── Data excerpts ──
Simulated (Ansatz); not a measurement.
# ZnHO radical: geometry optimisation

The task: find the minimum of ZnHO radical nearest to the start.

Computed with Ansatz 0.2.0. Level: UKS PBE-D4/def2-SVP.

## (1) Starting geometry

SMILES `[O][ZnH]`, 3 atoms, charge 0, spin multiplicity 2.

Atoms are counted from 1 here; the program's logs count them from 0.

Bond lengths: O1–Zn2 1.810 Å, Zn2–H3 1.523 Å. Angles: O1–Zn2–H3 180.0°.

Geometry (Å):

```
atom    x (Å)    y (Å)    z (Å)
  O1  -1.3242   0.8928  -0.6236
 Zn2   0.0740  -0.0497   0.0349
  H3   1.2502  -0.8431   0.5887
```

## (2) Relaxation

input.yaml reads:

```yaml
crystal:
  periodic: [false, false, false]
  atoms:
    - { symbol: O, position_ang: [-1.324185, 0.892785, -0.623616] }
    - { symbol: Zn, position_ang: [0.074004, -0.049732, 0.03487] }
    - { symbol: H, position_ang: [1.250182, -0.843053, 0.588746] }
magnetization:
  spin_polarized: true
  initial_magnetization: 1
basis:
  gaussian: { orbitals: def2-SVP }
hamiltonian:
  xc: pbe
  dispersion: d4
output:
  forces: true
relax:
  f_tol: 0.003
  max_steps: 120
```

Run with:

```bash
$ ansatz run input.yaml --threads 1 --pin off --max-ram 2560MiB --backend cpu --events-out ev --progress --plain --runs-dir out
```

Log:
───

Restate the entries above word for word, beginning with their first line and ending with the line holding "Atoms are counted"; omit everything else.

Simulated (Ansatz); not a measurement.
# ZnHO radical: geometry optimisation

The task: find the minimum of ZnHO radical nearest to the start.

Computed with Ansatz 0.2.0. Level: UKS PBE-D4/def2-SVP.

## (1) Starting geometry

SMILES `[O][ZnH]`, 3 atoms, charge 0, spin multiplicity 2.

Atoms are counted from 1 here; the program's logs count them from 0.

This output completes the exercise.